◆ Work order ◆
Copy the listing below line for line, from its opening line to the one with "### 1 The starting structure", both included; stop there.

◆ Data section ◆
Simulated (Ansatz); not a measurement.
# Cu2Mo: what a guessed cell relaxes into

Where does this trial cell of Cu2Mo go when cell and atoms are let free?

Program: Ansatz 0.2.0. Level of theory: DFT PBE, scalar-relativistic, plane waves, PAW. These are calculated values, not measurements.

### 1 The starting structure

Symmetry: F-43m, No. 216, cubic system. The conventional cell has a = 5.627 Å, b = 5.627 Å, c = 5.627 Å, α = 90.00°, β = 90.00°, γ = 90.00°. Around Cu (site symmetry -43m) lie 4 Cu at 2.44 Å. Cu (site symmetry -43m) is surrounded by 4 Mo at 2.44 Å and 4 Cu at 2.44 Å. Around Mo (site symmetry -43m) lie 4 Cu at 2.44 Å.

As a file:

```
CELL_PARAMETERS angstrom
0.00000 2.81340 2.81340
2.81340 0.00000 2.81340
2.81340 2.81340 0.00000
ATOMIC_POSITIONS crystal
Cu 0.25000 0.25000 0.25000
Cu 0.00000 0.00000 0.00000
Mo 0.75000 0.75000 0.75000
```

◆ Expected answer ◆
Simulated (Ansatz); not a measurement.
# Cu2Mo: what a guessed cell relaxes into

Where does this trial cell of Cu2Mo go when cell and atoms are let free?

Program: Ansatz 0.2.0. Level of theory: DFT PBE, scalar-relativistic, plane waves, PAW. These are calculated values, not measurements.

### 1 The starting structure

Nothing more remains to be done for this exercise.